Source information:

__________

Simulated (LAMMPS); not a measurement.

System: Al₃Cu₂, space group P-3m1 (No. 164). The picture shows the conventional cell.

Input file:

__________

Exercise: Restate the full material word for word.

Answer box:
Simulated (LAMMPS); not a measurement.

System: Al₃Cu₂, space group P-3m1 (No. 164). The picture shows the conventional cell.

Input file:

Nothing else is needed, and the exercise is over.